== RECORDS PROVIDED ==
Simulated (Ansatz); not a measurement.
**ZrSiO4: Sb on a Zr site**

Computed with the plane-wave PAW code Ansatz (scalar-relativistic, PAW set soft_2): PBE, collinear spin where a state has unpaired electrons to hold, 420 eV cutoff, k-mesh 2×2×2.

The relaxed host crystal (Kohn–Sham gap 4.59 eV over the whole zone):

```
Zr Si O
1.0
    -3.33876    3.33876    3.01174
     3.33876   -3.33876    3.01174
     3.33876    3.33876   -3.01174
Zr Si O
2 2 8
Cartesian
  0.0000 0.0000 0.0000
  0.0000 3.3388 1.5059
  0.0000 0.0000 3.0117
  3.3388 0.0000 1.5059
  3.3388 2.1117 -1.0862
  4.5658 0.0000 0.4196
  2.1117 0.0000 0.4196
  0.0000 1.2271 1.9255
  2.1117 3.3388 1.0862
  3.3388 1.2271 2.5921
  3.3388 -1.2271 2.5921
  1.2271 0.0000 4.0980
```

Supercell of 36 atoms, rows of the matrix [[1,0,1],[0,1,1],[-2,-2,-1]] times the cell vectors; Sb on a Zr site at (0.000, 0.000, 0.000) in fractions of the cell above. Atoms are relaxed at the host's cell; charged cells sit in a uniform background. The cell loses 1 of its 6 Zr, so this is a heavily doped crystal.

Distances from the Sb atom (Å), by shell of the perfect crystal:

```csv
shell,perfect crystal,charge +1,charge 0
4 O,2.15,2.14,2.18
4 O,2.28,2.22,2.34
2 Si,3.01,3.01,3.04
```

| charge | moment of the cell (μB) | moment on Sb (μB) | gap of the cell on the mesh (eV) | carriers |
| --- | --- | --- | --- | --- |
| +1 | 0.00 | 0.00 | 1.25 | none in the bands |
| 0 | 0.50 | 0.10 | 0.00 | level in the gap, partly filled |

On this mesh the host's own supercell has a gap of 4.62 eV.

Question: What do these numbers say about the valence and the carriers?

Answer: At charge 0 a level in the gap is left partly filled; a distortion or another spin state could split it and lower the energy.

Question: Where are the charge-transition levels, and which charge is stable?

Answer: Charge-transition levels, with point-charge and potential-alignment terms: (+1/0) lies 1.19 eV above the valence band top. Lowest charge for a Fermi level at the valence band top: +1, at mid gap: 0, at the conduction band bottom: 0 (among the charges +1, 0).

== WORK REQUEST ==
Would you output, unchanged, each line from the start of the records to the line that holds "Question: Where are", both included and nothing else?

== WRITTEN REPLY ==
Simulated (Ansatz); not a measurement.
**ZrSiO4: Sb on a Zr site**

Computed with the plane-wave PAW code Ansatz (scalar-relativistic, PAW set soft_2): PBE, collinear spin where a state has unpaired electrons to hold, 420 eV cutoff, k-mesh 2×2×2.

The relaxed host crystal (Kohn–Sham gap 4.59 eV over the whole zone):

```
Zr Si O
1.0
    -3.33876    3.33876    3.01174
     3.33876   -3.33876    3.01174
     3.33876    3.33876   -3.01174
Zr Si O
2 2 8
Cartesian
  0.0000 0.0000 0.0000
  0.0000 3.3388 1.5059
  0.0000 0.0000 3.0117
  3.3388 0.0000 1.5059
  3.3388 2.1117 -1.0862
  4.5658 0.0000 0.4196
  2.1117 0.0000 0.4196
  0.0000 1.2271 1.9255
  2.1117 3.3388 1.0862
  3.3388 1.2271 2.5921
  3.3388 -1.2271 2.5921
  1.2271 0.0000 4.0980
```

Supercell of 36 atoms, rows of the matrix [[1,0,1],[0,1,1],[-2,-2,-1]] times the cell vectors; Sb on a Zr site at (0.000, 0.000, 0.000) in fractions of the cell above. Atoms are relaxed at the host's cell; charged cells sit in a uniform background. The cell loses 1 of its 6 Zr, so this is a heavily doped crystal.

Distances from the Sb atom (Å), by shell of the perfect crystal:

```csv
shell,perfect crystal,charge +1,charge 0
4 O,2.15,2.14,2.18
4 O,2.28,2.22,2.34
2 Si,3.01,3.01,3.04
```

| charge | moment of the cell (μB) | moment on Sb (μB) | gap of the cell on the mesh (eV) | carriers |
| --- | --- | --- | --- | --- |
| +1 | 0.00 | 0.00 | 1.25 | none in the bands |
| 0 | 0.50 | 0.10 | 0.00 | level in the gap, partly filled |

On this mesh the host's own supercell has a gap of 4.62 eV.

Question: What do these numbers say about the valence and the carriers?

Answer: At charge 0 a level in the gap is left partly filled; a distortion or another spin state could split it and lower the energy.

Question: Where are the charge-transition levels, and which charge is stable?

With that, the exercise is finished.